Brief: Copy out each record below, exactly as given.

Provided records:
□ □ □ □ □ □ □

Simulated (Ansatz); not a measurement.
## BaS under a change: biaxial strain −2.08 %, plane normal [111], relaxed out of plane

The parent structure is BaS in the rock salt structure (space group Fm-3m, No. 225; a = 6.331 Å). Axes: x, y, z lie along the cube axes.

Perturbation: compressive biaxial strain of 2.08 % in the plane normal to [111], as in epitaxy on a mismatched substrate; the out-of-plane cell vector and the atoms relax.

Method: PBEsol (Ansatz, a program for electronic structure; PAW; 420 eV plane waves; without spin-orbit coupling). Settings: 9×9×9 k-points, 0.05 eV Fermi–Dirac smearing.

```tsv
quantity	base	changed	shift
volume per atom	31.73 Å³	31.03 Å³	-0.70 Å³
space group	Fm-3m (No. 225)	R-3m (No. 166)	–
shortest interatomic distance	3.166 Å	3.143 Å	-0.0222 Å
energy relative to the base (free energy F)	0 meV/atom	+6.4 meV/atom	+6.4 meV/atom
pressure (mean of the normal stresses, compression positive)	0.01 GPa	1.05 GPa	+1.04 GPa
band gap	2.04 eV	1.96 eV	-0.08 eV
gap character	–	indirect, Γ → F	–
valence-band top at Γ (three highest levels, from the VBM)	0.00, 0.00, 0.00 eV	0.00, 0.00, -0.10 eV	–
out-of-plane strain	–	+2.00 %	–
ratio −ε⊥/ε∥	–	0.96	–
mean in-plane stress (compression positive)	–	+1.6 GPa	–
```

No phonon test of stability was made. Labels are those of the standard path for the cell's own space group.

□ □ □ □ □ □ □

Task result:
Simulated (Ansatz); not a measurement.
## BaS under a change: biaxial strain −2.08 %, plane normal [111], relaxed out of plane

The parent structure is BaS in the rock salt structure (space group Fm-3m, No. 225; a = 6.331 Å). Axes: x, y, z lie along the cube axes.

Perturbation: compressive biaxial strain of 2.08 % in the plane normal to [111], as in epitaxy on a mismatched substrate; the out-of-plane cell vector and the atoms relax.

Method: PBEsol (Ansatz, a program for electronic structure; PAW; 420 eV plane waves; without spin-orbit coupling). Settings: 9×9×9 k-points, 0.05 eV Fermi–Dirac smearing.

```tsv
quantity	base	changed	shift
volume per atom	31.73 Å³	31.03 Å³	-0.70 Å³
space group	Fm-3m (No. 225)	R-3m (No. 166)	–
shortest interatomic distance	3.166 Å	3.143 Å	-0.0222 Å
energy relative to the base (free energy F)	0 meV/atom	+6.4 meV/atom	+6.4 meV/atom
pressure (mean of the normal stresses, compression positive)	0.01 GPa	1.05 GPa	+1.04 GPa
band gap	2.04 eV	1.96 eV	-0.08 eV
gap character	–	indirect, Γ → F	–
valence-band top at Γ (three highest levels, from the VBM)	0.00, 0.00, 0.00 eV	0.00, 0.00, -0.10 eV	–
out-of-plane strain	–	+2.00 %	–
ratio −ε⊥/ε∥	–	0.96	–
mean in-plane stress (compression positive)	–	+1.6 GPa	–
```

No phonon test of stability was made. Labels are those of the standard path for the cell's own space group.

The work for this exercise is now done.